Task item
With spelling and spacing unchanged, write out each line of the material.

Data shown

━━━━━━━━

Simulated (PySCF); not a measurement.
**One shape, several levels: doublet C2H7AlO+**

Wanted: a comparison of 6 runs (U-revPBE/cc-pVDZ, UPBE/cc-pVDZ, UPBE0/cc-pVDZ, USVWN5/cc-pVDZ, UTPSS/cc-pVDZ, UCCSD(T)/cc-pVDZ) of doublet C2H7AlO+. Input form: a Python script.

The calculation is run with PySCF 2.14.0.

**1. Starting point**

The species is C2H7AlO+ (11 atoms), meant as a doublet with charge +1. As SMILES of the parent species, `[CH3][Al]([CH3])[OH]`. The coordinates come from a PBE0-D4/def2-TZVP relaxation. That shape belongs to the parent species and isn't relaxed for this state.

━━━━━━━━

Response
Simulated (PySCF); not a measurement.
**One shape, several levels: doublet C2H7AlO+**

Wanted: a comparison of 6 runs (U-revPBE/cc-pVDZ, UPBE/cc-pVDZ, UPBE0/cc-pVDZ, USVWN5/cc-pVDZ, UTPSS/cc-pVDZ, UCCSD(T)/cc-pVDZ) of doublet C2H7AlO+. Input form: a Python script.

The calculation is run with PySCF 2.14.0.

**1. Starting point**

The species is C2H7AlO+ (11 atoms), meant as a doublet with charge +1. As SMILES of the parent species, `[CH3][Al]([CH3])[OH]`. The coordinates come from a PBE0-D4/def2-TZVP relaxation. That shape belongs to the parent species and isn't relaxed for this state.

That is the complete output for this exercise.